= INFORMATION SUPPLIED =
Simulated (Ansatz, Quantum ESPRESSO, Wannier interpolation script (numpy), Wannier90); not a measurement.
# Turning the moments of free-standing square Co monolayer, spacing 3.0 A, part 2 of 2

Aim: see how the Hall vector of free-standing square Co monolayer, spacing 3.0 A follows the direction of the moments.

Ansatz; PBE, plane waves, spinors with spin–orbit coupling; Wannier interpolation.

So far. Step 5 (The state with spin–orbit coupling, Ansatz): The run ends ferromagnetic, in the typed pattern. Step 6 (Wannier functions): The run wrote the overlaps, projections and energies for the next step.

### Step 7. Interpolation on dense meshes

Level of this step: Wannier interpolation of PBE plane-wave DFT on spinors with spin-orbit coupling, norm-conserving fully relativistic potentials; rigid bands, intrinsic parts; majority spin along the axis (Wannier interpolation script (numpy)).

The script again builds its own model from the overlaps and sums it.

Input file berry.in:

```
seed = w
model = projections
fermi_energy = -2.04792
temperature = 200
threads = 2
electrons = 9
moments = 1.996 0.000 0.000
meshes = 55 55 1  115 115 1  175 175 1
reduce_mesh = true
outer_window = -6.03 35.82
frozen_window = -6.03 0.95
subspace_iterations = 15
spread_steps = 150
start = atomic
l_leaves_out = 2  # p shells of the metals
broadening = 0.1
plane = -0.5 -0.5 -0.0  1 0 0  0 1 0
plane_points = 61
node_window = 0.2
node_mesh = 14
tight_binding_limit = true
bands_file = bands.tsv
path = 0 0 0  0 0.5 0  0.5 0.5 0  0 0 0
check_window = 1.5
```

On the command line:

= ASSIGNMENT =
Reproduce the entire listing above exactly, leaving nothing out.

= EXERCISE SOLUTION =
Simulated (Ansatz, Quantum ESPRESSO, Wannier interpolation script (numpy), Wannier90); not a measurement.
# Turning the moments of free-standing square Co monolayer, spacing 3.0 A, part 2 of 2

Aim: see how the Hall vector of free-standing square Co monolayer, spacing 3.0 A follows the direction of the moments.

Ansatz; PBE, plane waves, spinors with spin–orbit coupling; Wannier interpolation.

So far. Step 5 (The state with spin–orbit coupling, Ansatz): The run ends ferromagnetic, in the typed pattern. Step 6 (Wannier functions): The run wrote the overlaps, projections and energies for the next step.

### Step 7. Interpolation on dense meshes

Level of this step: Wannier interpolation of PBE plane-wave DFT on spinors with spin-orbit coupling, norm-conserving fully relativistic potentials; rigid bands, intrinsic parts; majority spin along the axis (Wannier interpolation script (numpy)).

The script again builds its own model from the overlaps and sums it.

Input file berry.in:

```
seed = w
model = projections
fermi_energy = -2.04792
temperature = 200
threads = 2
electrons = 9
moments = 1.996 0.000 0.000
meshes = 55 55 1  115 115 1  175 175 1
reduce_mesh = true
outer_window = -6.03 35.82
frozen_window = -6.03 0.95
subspace_iterations = 15
spread_steps = 150
start = atomic
l_leaves_out = 2  # p shells of the metals
broadening = 0.1
plane = -0.5 -0.5 -0.0  1 0 0  0 1 0
plane_points = 61
node_window = 0.2
node_mesh = 14
tight_binding_limit = true
bands_file = bands.tsv
path = 0 0 0  0 0.5 0  0.5 0.5 0  0 0 0
check_window = 1.5
```

On the command line:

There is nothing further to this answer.